START SUPPLIED RECORDS

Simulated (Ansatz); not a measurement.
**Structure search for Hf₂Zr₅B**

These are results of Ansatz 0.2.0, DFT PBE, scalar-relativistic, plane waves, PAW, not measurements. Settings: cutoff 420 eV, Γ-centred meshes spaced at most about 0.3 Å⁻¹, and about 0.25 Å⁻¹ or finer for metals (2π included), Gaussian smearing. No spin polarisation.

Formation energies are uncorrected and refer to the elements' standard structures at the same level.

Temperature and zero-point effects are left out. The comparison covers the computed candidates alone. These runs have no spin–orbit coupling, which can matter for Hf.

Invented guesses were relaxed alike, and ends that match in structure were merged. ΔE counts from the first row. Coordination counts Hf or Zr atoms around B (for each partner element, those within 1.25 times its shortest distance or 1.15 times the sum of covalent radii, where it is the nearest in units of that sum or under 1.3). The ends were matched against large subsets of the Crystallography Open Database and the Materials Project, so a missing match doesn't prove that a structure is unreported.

END SUPPLIED RECORDS

* [EXERCISE]: In the entries above, please find the line with "Formation energies are" and the line with "Temperature and zero-point", then write out exactly those two lines and every line between them, and nothing more.

* [ANSWER SPACE]:
Formation energies are uncorrected and refer to the elements' standard structures at the same level.

Temperature and zero-point effects are left out. The comparison covers the computed candidates alone. These runs have no spin–orbit coupling, which can matter for Hf.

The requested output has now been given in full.